→ **Data records**
************
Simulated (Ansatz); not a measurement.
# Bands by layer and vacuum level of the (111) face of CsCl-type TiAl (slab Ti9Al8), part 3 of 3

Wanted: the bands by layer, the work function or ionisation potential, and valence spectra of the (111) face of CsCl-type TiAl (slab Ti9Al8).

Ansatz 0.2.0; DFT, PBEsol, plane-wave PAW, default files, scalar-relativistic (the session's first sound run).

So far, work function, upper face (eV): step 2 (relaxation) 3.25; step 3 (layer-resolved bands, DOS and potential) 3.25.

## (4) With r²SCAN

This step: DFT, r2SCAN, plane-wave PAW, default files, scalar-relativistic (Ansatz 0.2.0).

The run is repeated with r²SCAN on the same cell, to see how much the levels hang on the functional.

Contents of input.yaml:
************

→ **Task item**
What is needed is an exact copy of the lines above, from the one containing "# Bands by layer" through the one containing "The run is repeated", with nothing added.

→ **Worked solution**
# Bands by layer and vacuum level of the (111) face of CsCl-type TiAl (slab Ti9Al8), part 3 of 3

Wanted: the bands by layer, the work function or ionisation potential, and valence spectra of the (111) face of CsCl-type TiAl (slab Ti9Al8).

Ansatz 0.2.0; DFT, PBEsol, plane-wave PAW, default files, scalar-relativistic (the session's first sound run).

So far, work function, upper face (eV): step 2 (relaxation) 3.25; step 3 (layer-resolved bands, DOS and potential) 3.25.

## (4) With r²SCAN

This step: DFT, r2SCAN, plane-wave PAW, default files, scalar-relativistic (Ansatz 0.2.0).

The run is repeated with r²SCAN on the same cell, to see how much the levels hang on the functional.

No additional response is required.